= = = =
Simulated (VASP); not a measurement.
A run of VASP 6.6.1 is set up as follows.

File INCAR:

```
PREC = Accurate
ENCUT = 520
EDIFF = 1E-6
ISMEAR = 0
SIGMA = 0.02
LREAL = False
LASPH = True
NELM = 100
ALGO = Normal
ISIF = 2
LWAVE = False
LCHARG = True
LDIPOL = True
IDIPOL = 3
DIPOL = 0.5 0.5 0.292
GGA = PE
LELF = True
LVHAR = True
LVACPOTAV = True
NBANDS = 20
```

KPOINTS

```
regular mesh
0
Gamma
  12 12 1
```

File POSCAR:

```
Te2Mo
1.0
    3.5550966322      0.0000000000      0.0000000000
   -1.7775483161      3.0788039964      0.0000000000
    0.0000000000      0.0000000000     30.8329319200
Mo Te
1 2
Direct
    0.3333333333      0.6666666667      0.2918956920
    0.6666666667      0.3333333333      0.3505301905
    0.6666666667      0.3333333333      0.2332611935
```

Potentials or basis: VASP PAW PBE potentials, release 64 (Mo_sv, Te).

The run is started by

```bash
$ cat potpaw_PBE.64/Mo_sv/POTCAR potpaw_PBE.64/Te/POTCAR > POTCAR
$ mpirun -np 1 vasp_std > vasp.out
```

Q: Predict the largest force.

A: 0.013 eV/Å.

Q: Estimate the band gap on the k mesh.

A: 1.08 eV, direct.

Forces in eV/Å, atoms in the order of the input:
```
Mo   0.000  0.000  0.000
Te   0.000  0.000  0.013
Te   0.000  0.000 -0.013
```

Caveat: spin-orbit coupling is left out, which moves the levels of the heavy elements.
= = = =

From the first line of the data above through the line containing "A: 0.013 eV/Å.", set each line down again exactly; include both ends and omit everything else.

Simulated (VASP); not a measurement.
A run of VASP 6.6.1 is set up as follows.

File INCAR:

```
PREC = Accurate
ENCUT = 520
EDIFF = 1E-6
ISMEAR = 0
SIGMA = 0.02
LREAL = False
LASPH = True
NELM = 100
ALGO = Normal
ISIF = 2
LWAVE = False
LCHARG = True
LDIPOL = True
IDIPOL = 3
DIPOL = 0.5 0.5 0.292
GGA = PE
LELF = True
LVHAR = True
LVACPOTAV = True
NBANDS = 20
```

KPOINTS

```
regular mesh
0
Gamma
  12 12 1
```

File POSCAR:

```
Te2Mo
1.0
    3.5550966322      0.0000000000      0.0000000000
   -1.7775483161      3.0788039964      0.0000000000
    0.0000000000      0.0000000000     30.8329319200
Mo Te
1 2
Direct
    0.3333333333      0.6666666667      0.2918956920
    0.6666666667      0.3333333333      0.3505301905
    0.6666666667      0.3333333333      0.2332611935
```

Potentials or basis: VASP PAW PBE potentials, release 64 (Mo_sv, Te).

The run is started by

```bash
$ cat potpaw_PBE.64/Mo_sv/POTCAR potpaw_PBE.64/Te/POTCAR > POTCAR
$ mpirun -np 1 vasp_std > vasp.out
```

Q: Predict the largest force.

A: 0.013 eV/Å.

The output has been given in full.